┌──
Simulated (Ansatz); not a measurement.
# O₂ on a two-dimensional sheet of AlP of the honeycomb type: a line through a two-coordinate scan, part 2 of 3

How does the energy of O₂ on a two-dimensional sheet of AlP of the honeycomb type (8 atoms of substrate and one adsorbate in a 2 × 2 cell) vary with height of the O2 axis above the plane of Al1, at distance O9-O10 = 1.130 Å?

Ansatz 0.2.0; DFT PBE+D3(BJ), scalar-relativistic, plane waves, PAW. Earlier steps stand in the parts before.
└──

# Brief:
When you repeat the data, keep each line exactly as given.

# Task solution:
Simulated (Ansatz); not a measurement.
# O₂ on a two-dimensional sheet of AlP of the honeycomb type: a line through a two-coordinate scan, part 2 of 3

How does the energy of O₂ on a two-dimensional sheet of AlP of the honeycomb type (8 atoms of substrate and one adsorbate in a 2 × 2 cell) vary with height of the O2 axis above the plane of Al1, at distance O9-O10 = 1.130 Å?

Ansatz 0.2.0; DFT PBE+D3(BJ), scalar-relativistic, plane waves, PAW. Earlier steps stand in the parts before.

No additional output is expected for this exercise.